* [Provided material]
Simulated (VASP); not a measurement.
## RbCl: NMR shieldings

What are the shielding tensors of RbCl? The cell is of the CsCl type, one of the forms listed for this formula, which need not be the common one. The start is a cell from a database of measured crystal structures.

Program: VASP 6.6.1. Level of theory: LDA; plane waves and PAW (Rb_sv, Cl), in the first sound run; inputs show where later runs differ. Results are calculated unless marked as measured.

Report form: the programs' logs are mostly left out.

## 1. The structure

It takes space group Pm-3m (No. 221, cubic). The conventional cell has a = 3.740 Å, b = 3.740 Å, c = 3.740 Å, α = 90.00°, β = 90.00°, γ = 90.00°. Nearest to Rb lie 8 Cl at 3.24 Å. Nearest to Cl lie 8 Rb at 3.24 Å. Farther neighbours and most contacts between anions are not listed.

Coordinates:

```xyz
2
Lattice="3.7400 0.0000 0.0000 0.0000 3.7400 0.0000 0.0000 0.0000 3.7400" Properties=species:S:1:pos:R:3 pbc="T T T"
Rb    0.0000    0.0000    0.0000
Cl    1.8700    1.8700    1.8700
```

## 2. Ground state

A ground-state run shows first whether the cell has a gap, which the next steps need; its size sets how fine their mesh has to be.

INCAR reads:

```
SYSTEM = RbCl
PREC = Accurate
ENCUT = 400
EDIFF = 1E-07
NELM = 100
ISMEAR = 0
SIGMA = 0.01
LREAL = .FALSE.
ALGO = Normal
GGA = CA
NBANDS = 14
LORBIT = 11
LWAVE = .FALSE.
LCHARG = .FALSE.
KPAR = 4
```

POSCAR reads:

* [Work item]
Please give the entries above again in full, exactly as written.

* [Answer box]
Simulated (VASP); not a measurement.
## RbCl: NMR shieldings

What are the shielding tensors of RbCl? The cell is of the CsCl type, one of the forms listed for this formula, which need not be the common one. The start is a cell from a database of measured crystal structures.

Program: VASP 6.6.1. Level of theory: LDA; plane waves and PAW (Rb_sv, Cl), in the first sound run; inputs show where later runs differ. Results are calculated unless marked as measured.

Report form: the programs' logs are mostly left out.

## 1. The structure

It takes space group Pm-3m (No. 221, cubic). The conventional cell has a = 3.740 Å, b = 3.740 Å, c = 3.740 Å, α = 90.00°, β = 90.00°, γ = 90.00°. Nearest to Rb lie 8 Cl at 3.24 Å. Nearest to Cl lie 8 Rb at 3.24 Å. Farther neighbours and most contacts between anions are not listed.

Coordinates:

```xyz
2
Lattice="3.7400 0.0000 0.0000 0.0000 3.7400 0.0000 0.0000 0.0000 3.7400" Properties=species:S:1:pos:R:3 pbc="T T T"
Rb    0.0000    0.0000    0.0000
Cl    1.8700    1.8700    1.8700
```

## 2. Ground state

A ground-state run shows first whether the cell has a gap, which the next steps need; its size sets how fine their mesh has to be.

INCAR reads:

```
SYSTEM = RbCl
PREC = Accurate
ENCUT = 400
EDIFF = 1E-07
NELM = 100
ISMEAR = 0
SIGMA = 0.01
LREAL = .FALSE.
ALGO = Normal
GGA = CA
NBANDS = 14
LORBIT = 11
LWAVE = .FALSE.
LCHARG = .FALSE.
KPAR = 4
```

POSCAR reads:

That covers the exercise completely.